──────── GIVEN INFORMATION ────────

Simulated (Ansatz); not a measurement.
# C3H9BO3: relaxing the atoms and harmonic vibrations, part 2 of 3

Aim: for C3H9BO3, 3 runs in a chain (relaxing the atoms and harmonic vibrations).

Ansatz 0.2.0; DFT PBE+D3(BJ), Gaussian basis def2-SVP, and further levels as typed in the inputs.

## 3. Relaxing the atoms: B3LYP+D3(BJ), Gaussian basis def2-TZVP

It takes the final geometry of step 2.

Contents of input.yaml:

────────

Would you please write out the entire listing exactly?

_WORKED SOLUTION_:
Simulated (Ansatz); not a measurement.
# C3H9BO3: relaxing the atoms and harmonic vibrations, part 2 of 3

Aim: for C3H9BO3, 3 runs in a chain (relaxing the atoms and harmonic vibrations).

Ansatz 0.2.0; DFT PBE+D3(BJ), Gaussian basis def2-SVP, and further levels as typed in the inputs.

## 3. Relaxing the atoms: B3LYP+D3(BJ), Gaussian basis def2-TZVP

It takes the final geometry of step 2.

Contents of input.yaml:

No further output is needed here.